*** Opening Material provided ***

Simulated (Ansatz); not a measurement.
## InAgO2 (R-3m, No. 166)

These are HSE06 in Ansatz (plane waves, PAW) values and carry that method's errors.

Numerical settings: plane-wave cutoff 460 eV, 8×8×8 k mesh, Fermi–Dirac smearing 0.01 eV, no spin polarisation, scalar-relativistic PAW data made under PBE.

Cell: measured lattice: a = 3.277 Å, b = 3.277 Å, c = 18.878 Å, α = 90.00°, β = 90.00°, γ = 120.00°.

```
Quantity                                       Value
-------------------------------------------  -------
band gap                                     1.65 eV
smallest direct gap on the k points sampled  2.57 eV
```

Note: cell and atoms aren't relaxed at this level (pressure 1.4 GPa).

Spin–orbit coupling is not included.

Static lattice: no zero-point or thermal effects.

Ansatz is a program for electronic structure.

*** Closing Material provided ***

§ Requirement: Out of the material above, output word for word the line with "Cell: measured lattice: a", the line with "Static lattice: no", and all lines between them, with nothing else.

§ Answer area:
Cell: measured lattice: a = 3.277 Å, b = 3.277 Å, c = 18.878 Å, α = 90.00°, β = 90.00°, γ = 120.00°.

```
Quantity                                       Value
-------------------------------------------  -------
band gap                                     1.65 eV
smallest direct gap on the k points sampled  2.57 eV
```

Note: cell and atoms aren't relaxed at this level (pressure 1.4 GPa).

Spin–orbit coupling is not included.

Static lattice: no zero-point or thermal effects.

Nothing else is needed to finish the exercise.